- _Dataset records_:
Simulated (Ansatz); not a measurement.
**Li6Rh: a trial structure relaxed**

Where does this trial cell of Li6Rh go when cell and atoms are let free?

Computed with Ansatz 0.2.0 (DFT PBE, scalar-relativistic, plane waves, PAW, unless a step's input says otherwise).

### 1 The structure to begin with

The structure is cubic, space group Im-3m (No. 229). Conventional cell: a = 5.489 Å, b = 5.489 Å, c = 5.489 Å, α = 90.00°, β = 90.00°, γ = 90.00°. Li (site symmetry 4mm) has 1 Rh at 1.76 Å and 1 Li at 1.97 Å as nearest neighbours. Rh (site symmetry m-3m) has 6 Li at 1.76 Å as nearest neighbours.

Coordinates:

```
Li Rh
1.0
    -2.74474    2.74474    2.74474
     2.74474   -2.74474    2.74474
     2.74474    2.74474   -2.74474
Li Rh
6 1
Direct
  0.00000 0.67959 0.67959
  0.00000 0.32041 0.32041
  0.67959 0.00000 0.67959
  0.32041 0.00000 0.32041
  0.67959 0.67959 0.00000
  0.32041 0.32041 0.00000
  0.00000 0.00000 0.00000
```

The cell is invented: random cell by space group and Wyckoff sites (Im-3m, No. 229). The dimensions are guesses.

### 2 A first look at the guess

- _Requirement_:
Up to and including the line with "The cell is", repeat the entries exactly, beginning at their first line.

- _Your response_:
Simulated (Ansatz); not a measurement.
**Li6Rh: a trial structure relaxed**

Where does this trial cell of Li6Rh go when cell and atoms are let free?

Computed with Ansatz 0.2.0 (DFT PBE, scalar-relativistic, plane waves, PAW, unless a step's input says otherwise).

### 1 The structure to begin with

The structure is cubic, space group Im-3m (No. 229). Conventional cell: a = 5.489 Å, b = 5.489 Å, c = 5.489 Å, α = 90.00°, β = 90.00°, γ = 90.00°. Li (site symmetry 4mm) has 1 Rh at 1.76 Å and 1 Li at 1.97 Å as nearest neighbours. Rh (site symmetry m-3m) has 6 Li at 1.76 Å as nearest neighbours.

Coordinates:

```
Li Rh
1.0
    -2.74474    2.74474    2.74474
     2.74474   -2.74474    2.74474
     2.74474    2.74474   -2.74474
Li Rh
6 1
Direct
  0.00000 0.67959 0.67959
  0.00000 0.32041 0.32041
  0.67959 0.00000 0.67959
  0.32041 0.00000 0.32041
  0.67959 0.67959 0.00000
  0.32041 0.32041 0.00000
  0.00000 0.00000 0.00000
```

The cell is invented: random cell by space group and Wyckoff sites (Im-3m, No. 229). The dimensions are guesses.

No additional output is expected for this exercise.